Action item:
Copy the listing below line for line, starting at its first line and ending with the line that has "Q: What vibrational" in it. Add nothing.

(Beginning of Extracted data)

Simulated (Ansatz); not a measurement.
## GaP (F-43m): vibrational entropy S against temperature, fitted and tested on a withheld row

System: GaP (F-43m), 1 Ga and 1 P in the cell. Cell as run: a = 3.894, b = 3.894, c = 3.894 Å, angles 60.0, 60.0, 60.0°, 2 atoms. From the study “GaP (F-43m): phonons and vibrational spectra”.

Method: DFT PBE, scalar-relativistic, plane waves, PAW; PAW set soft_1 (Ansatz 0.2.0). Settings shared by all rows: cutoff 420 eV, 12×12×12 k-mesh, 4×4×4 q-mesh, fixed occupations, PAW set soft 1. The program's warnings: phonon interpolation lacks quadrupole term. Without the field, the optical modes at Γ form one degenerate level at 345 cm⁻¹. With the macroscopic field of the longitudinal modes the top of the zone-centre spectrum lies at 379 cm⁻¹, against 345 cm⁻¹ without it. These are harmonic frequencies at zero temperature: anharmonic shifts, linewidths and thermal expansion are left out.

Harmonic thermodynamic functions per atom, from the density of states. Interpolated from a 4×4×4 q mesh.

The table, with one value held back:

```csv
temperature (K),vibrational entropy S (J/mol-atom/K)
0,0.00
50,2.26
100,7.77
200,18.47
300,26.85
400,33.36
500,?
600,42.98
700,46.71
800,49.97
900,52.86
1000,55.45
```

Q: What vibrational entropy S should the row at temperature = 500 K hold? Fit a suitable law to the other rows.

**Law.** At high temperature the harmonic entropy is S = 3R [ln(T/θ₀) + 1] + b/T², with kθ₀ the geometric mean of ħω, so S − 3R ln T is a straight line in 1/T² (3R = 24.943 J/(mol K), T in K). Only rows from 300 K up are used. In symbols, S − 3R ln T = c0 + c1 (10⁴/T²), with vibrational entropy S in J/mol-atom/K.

(End of Extracted data)

Exercise response:
Simulated (Ansatz); not a measurement.
## GaP (F-43m): vibrational entropy S against temperature, fitted and tested on a withheld row

System: GaP (F-43m), 1 Ga and 1 P in the cell. Cell as run: a = 3.894, b = 3.894, c = 3.894 Å, angles 60.0, 60.0, 60.0°, 2 atoms. From the study “GaP (F-43m): phonons and vibrational spectra”.

Method: DFT PBE, scalar-relativistic, plane waves, PAW; PAW set soft_1 (Ansatz 0.2.0). Settings shared by all rows: cutoff 420 eV, 12×12×12 k-mesh, 4×4×4 q-mesh, fixed occupations, PAW set soft 1. The program's warnings: phonon interpolation lacks quadrupole term. Without the field, the optical modes at Γ form one degenerate level at 345 cm⁻¹. With the macroscopic field of the longitudinal modes the top of the zone-centre spectrum lies at 379 cm⁻¹, against 345 cm⁻¹ without it. These are harmonic frequencies at zero temperature: anharmonic shifts, linewidths and thermal expansion are left out.

Harmonic thermodynamic functions per atom, from the density of states. Interpolated from a 4×4×4 q mesh.

The table, with one value held back:

```csv
temperature (K),vibrational entropy S (J/mol-atom/K)
0,0.00
50,2.26
100,7.77
200,18.47
300,26.85
400,33.36
500,?
600,42.98
700,46.71
800,49.97
900,52.86
1000,55.45
```

Q: What vibrational entropy S should the row at temperature = 500 K hold? Fit a suitable law to the other rows.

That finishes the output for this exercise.